_ACTIVITY_. Output, without alteration, the first line of the entries and each line after it, stopping with the line that contains "The moments vanished".

_SUPPLIED DATA_.
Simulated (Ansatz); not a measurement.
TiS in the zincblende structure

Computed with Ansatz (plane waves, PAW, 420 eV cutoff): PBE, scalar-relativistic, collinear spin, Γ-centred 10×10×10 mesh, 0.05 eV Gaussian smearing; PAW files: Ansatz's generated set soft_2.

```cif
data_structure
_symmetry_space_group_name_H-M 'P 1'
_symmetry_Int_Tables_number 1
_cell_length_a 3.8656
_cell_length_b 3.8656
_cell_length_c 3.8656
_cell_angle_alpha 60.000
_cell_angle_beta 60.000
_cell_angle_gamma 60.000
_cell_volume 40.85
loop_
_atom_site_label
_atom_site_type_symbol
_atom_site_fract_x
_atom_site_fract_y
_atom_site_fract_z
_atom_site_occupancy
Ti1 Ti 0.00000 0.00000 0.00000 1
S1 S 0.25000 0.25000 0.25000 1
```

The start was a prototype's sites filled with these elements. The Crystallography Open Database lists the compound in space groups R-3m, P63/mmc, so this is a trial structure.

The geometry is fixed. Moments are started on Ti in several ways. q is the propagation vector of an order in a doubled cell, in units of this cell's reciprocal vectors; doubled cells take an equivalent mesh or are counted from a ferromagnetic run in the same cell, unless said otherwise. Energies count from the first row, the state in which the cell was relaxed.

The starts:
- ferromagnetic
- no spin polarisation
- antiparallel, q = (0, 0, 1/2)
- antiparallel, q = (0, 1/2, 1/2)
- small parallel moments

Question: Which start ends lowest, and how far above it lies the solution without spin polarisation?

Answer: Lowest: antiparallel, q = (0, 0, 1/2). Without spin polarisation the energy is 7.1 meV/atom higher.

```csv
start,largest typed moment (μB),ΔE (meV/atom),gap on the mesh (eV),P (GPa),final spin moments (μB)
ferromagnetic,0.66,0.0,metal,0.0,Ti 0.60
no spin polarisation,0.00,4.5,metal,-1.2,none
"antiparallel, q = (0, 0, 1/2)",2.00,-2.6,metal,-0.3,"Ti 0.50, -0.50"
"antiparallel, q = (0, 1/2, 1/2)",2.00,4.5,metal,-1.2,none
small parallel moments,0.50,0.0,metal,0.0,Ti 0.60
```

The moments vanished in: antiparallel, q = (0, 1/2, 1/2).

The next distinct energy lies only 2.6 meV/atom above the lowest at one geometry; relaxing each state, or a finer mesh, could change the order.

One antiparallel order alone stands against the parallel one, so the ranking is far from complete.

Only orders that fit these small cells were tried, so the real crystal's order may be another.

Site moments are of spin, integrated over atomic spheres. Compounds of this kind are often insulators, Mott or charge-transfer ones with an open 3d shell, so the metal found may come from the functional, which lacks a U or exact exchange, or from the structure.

_RESPONSE_.
Simulated (Ansatz); not a measurement.
TiS in the zincblende structure

Computed with Ansatz (plane waves, PAW, 420 eV cutoff): PBE, scalar-relativistic, collinear spin, Γ-centred 10×10×10 mesh, 0.05 eV Gaussian smearing; PAW files: Ansatz's generated set soft_2.

```cif
data_structure
_symmetry_space_group_name_H-M 'P 1'
_symmetry_Int_Tables_number 1
_cell_length_a 3.8656
_cell_length_b 3.8656
_cell_length_c 3.8656
_cell_angle_alpha 60.000
_cell_angle_beta 60.000
_cell_angle_gamma 60.000
_cell_volume 40.85
loop_
_atom_site_label
_atom_site_type_symbol
_atom_site_fract_x
_atom_site_fract_y
_atom_site_fract_z
_atom_site_occupancy
Ti1 Ti 0.00000 0.00000 0.00000 1
S1 S 0.25000 0.25000 0.25000 1
```

The start was a prototype's sites filled with these elements. The Crystallography Open Database lists the compound in space groups R-3m, P63/mmc, so this is a trial structure.

The geometry is fixed. Moments are started on Ti in several ways. q is the propagation vector of an order in a doubled cell, in units of this cell's reciprocal vectors; doubled cells take an equivalent mesh or are counted from a ferromagnetic run in the same cell, unless said otherwise. Energies count from the first row, the state in which the cell was relaxed.

The starts:
- ferromagnetic
- no spin polarisation
- antiparallel, q = (0, 0, 1/2)
- antiparallel, q = (0, 1/2, 1/2)
- small parallel moments

Question: Which start ends lowest, and how far above it lies the solution without spin polarisation?

Answer: Lowest: antiparallel, q = (0, 0, 1/2). Without spin polarisation the energy is 7.1 meV/atom higher.

```csv
start,largest typed moment (μB),ΔE (meV/atom),gap on the mesh (eV),P (GPa),final spin moments (μB)
ferromagnetic,0.66,0.0,metal,0.0,Ti 0.60
no spin polarisation,0.00,4.5,metal,-1.2,none
"antiparallel, q = (0, 0, 1/2)",2.00,-2.6,metal,-0.3,"Ti 0.50, -0.50"
"antiparallel, q = (0, 1/2, 1/2)",2.00,4.5,metal,-1.2,none
small parallel moments,0.50,0.0,metal,0.0,Ti 0.60
```

The moments vanished in: antiparallel, q = (0, 1/2, 1/2).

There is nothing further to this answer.